(Listed records)

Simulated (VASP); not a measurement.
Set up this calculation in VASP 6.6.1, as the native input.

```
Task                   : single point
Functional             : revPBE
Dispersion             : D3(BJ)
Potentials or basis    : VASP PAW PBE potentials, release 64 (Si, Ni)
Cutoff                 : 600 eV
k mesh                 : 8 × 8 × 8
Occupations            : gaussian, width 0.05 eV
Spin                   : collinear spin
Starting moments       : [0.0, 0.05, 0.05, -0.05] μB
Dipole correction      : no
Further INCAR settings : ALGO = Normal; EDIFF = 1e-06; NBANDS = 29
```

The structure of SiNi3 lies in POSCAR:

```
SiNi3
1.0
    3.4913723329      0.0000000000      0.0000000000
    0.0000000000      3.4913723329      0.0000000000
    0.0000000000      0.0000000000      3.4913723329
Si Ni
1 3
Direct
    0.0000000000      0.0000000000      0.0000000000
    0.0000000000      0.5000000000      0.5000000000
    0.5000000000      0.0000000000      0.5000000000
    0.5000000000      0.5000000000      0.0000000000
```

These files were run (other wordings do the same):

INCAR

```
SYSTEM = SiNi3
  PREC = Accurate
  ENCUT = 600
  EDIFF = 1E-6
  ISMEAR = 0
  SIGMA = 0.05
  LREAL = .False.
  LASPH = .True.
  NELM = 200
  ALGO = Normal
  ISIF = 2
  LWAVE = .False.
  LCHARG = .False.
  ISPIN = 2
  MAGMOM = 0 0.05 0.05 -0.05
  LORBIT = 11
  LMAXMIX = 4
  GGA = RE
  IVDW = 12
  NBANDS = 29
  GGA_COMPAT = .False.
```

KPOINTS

(End Listed records)

◆ Action item ◆
Print the material once more, exactly as it appears.

◆ Problem solution ◆
Simulated (VASP); not a measurement.
Set up this calculation in VASP 6.6.1, as the native input.

```
Task                   : single point
Functional             : revPBE
Dispersion             : D3(BJ)
Potentials or basis    : VASP PAW PBE potentials, release 64 (Si, Ni)
Cutoff                 : 600 eV
k mesh                 : 8 × 8 × 8
Occupations            : gaussian, width 0.05 eV
Spin                   : collinear spin
Starting moments       : [0.0, 0.05, 0.05, -0.05] μB
Dipole correction      : no
Further INCAR settings : ALGO = Normal; EDIFF = 1e-06; NBANDS = 29
```

The structure of SiNi3 lies in POSCAR:

```
SiNi3
1.0
    3.4913723329      0.0000000000      0.0000000000
    0.0000000000      3.4913723329      0.0000000000
    0.0000000000      0.0000000000      3.4913723329
Si Ni
1 3
Direct
    0.0000000000      0.0000000000      0.0000000000
    0.0000000000      0.5000000000      0.5000000000
    0.5000000000      0.0000000000      0.5000000000
    0.5000000000      0.5000000000      0.0000000000
```

These files were run (other wordings do the same):

INCAR

```
SYSTEM = SiNi3
  PREC = Accurate
  ENCUT = 600
  EDIFF = 1E-6
  ISMEAR = 0
  SIGMA = 0.05
  LREAL = .False.
  LASPH = .True.
  NELM = 200
  ALGO = Normal
  ISIF = 2
  LWAVE = .False.
  LCHARG = .False.
  ISPIN = 2
  MAGMOM = 0 0.05 0.05 -0.05
  LORBIT = 11
  LMAXMIX = 4
  GGA = RE
  IVDW = 12
  NBANDS = 29
  GGA_COMPAT = .False.
```

KPOINTS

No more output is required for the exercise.